__EXTRACTED ENTRIES__:
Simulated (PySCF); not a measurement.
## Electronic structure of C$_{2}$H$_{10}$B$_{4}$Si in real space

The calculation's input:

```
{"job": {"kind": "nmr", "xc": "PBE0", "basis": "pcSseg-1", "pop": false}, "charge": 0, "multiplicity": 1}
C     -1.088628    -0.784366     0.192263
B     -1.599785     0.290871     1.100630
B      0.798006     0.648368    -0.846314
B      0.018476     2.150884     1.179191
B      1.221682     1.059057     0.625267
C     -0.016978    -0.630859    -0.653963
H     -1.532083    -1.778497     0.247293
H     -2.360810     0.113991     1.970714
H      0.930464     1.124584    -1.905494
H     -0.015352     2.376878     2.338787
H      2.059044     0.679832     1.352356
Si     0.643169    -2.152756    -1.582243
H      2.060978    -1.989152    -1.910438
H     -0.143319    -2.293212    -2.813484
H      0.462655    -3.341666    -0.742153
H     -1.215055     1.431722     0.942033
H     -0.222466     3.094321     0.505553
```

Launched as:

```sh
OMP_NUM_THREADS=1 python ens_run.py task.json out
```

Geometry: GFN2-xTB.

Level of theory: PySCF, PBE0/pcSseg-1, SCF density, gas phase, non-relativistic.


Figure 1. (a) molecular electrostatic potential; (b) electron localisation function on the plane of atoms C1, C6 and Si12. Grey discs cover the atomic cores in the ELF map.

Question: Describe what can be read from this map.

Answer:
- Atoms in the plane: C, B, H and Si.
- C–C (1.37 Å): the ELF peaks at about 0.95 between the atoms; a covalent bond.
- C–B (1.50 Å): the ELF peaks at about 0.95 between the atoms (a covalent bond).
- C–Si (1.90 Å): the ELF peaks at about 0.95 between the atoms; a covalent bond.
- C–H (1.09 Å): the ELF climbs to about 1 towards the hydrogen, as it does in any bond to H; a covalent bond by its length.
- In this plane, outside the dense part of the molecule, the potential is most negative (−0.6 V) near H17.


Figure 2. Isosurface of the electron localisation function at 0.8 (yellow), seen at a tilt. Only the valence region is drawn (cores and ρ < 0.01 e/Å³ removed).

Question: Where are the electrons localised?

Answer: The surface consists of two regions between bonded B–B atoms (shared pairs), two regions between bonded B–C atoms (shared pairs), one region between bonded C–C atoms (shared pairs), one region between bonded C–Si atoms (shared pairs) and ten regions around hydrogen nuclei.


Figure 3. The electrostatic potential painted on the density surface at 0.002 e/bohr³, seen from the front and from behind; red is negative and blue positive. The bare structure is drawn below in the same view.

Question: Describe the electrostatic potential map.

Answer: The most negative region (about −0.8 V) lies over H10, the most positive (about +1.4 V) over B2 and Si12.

__WORK ITEM__: Could you write out, exactly as they stand, only the lines above that begin at the line with "Question: Where are the electrons localised?" and stop after the line with "Answer: The surface"?

__YOUR RESPONSE__:
Question: Where are the electrons localised?

Answer: The surface consists of two regions between bonded B–B atoms (shared pairs), two regions between bonded B–C atoms (shared pairs), one region between bonded C–C atoms (shared pairs), one region between bonded C–Si atoms (shared pairs) and ten regions around hydrogen nuclei.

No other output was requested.